Information provided:
--------------------------------
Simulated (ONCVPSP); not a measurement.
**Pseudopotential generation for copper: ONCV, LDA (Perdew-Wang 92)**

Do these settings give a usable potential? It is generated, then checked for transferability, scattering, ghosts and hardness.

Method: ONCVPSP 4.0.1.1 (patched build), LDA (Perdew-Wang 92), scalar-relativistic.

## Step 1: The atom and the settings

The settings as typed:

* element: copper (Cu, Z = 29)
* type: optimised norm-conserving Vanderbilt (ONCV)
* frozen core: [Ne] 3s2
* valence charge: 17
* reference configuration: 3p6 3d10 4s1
--------------------------------

Transcribe the listing. Every line must match exactly.

Simulated (ONCVPSP); not a measurement.
**Pseudopotential generation for copper: ONCV, LDA (Perdew-Wang 92)**

Do these settings give a usable potential? It is generated, then checked for transferability, scattering, ghosts and hardness.

Method: ONCVPSP 4.0.1.1 (patched build), LDA (Perdew-Wang 92), scalar-relativistic.

## Step 1: The atom and the settings

The settings as typed:

* element: copper (Cu, Z = 29)
* type: optimised norm-conserving Vanderbilt (ONCV)
* frozen core: [Ne] 3s2
* valence charge: 17
* reference configuration: 3p6 3d10 4s1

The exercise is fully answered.